- _Information given_
:::::

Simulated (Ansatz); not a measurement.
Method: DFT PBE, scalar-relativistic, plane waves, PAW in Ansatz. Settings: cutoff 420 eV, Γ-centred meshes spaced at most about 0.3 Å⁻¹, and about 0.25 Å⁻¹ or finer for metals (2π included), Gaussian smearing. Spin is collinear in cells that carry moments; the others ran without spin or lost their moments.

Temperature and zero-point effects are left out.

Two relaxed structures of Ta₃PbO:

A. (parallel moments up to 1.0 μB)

:::::

- _Requirement_
Without leaving out a single line, retype the material above exactly.

- _Your response_
Simulated (Ansatz); not a measurement.
Method: DFT PBE, scalar-relativistic, plane waves, PAW in Ansatz. Settings: cutoff 420 eV, Γ-centred meshes spaced at most about 0.3 Å⁻¹, and about 0.25 Å⁻¹ or finer for metals (2π included), Gaussian smearing. Spin is collinear in cells that carry moments; the others ran without spin or lost their moments.

Temperature and zero-point effects are left out.

Two relaxed structures of Ta₃PbO:

A. (parallel moments up to 1.0 μB)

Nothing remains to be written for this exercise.